..........

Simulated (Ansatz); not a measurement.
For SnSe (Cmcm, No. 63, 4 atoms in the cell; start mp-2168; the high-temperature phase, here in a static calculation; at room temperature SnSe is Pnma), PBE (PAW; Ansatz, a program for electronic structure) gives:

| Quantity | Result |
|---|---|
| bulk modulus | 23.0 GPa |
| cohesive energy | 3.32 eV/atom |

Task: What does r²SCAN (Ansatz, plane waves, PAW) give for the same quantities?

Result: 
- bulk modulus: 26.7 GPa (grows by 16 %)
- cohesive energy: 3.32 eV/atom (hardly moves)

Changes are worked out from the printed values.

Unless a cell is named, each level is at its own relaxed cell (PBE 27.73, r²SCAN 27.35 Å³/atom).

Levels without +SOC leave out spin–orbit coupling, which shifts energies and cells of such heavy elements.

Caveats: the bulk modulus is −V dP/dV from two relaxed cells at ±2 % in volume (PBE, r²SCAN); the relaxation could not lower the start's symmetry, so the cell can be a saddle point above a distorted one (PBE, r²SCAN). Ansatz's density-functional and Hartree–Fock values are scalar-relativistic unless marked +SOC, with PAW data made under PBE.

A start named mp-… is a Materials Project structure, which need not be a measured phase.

..........

* _Activity_
All lines from the opening of the material through the line that contains "Levels without +SOC" are to be printed exactly, with no others.

* _Exercise output_
Simulated (Ansatz); not a measurement.
For SnSe (Cmcm, No. 63, 4 atoms in the cell; start mp-2168; the high-temperature phase, here in a static calculation; at room temperature SnSe is Pnma), PBE (PAW; Ansatz, a program for electronic structure) gives:

| Quantity | Result |
|---|---|
| bulk modulus | 23.0 GPa |
| cohesive energy | 3.32 eV/atom |

Task: What does r²SCAN (Ansatz, plane waves, PAW) give for the same quantities?

Result: 
- bulk modulus: 26.7 GPa (grows by 16 %)
- cohesive energy: 3.32 eV/atom (hardly moves)

Changes are worked out from the printed values.

Unless a cell is named, each level is at its own relaxed cell (PBE 27.73, r²SCAN 27.35 Å³/atom).

Levels without +SOC leave out spin–orbit coupling, which shifts energies and cells of such heavy elements.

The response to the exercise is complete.